==== The data

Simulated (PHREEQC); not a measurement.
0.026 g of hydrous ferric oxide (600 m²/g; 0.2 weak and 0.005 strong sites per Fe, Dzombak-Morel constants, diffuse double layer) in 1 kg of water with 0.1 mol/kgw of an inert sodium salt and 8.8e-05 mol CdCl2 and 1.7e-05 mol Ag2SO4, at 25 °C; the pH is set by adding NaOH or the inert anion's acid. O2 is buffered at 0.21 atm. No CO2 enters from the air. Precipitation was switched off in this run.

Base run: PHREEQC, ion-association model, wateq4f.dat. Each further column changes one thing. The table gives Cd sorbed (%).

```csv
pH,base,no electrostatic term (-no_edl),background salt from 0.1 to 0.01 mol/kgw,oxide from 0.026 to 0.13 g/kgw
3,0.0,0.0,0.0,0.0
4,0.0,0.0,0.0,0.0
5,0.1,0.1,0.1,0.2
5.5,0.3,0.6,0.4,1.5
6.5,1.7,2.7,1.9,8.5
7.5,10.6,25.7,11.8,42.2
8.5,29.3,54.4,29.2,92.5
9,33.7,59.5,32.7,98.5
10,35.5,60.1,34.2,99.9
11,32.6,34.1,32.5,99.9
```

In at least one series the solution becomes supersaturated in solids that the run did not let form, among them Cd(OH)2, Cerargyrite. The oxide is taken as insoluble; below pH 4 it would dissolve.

========

- [Work instruction]
Please reproduce exactly the lines above, beginning with the first and ending with the line that contains "0.026 g of hydrous", and include nothing outside that range.

- [Reply]
Simulated (PHREEQC); not a measurement.
0.026 g of hydrous ferric oxide (600 m²/g; 0.2 weak and 0.005 strong sites per Fe, Dzombak-Morel constants, diffuse double layer) in 1 kg of water with 0.1 mol/kgw of an inert sodium salt and 8.8e-05 mol CdCl2 and 1.7e-05 mol Ag2SO4, at 25 °C; the pH is set by adding NaOH or the inert anion's acid. O2 is buffered at 0.21 atm. No CO2 enters from the air. Precipitation was switched off in this run.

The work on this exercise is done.